**Record set**.
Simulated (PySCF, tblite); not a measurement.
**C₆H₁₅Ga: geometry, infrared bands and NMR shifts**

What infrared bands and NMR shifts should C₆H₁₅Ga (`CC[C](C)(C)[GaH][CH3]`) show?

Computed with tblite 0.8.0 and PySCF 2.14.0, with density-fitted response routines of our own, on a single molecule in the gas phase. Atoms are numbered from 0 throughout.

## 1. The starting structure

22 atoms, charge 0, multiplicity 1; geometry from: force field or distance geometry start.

**Assigned task**. Restate the records above exactly.

**Written solution**.
Simulated (PySCF, tblite); not a measurement.
**C₆H₁₅Ga: geometry, infrared bands and NMR shifts**

What infrared bands and NMR shifts should C₆H₁₅Ga (`CC[C](C)(C)[GaH][CH3]`) show?

Computed with tblite 0.8.0 and PySCF 2.14.0, with density-fitted response routines of our own, on a single molecule in the gas phase. Atoms are numbered from 0 throughout.

## 1. The starting structure

22 atoms, charge 0, multiplicity 1; geometry from: force field or distance geometry start.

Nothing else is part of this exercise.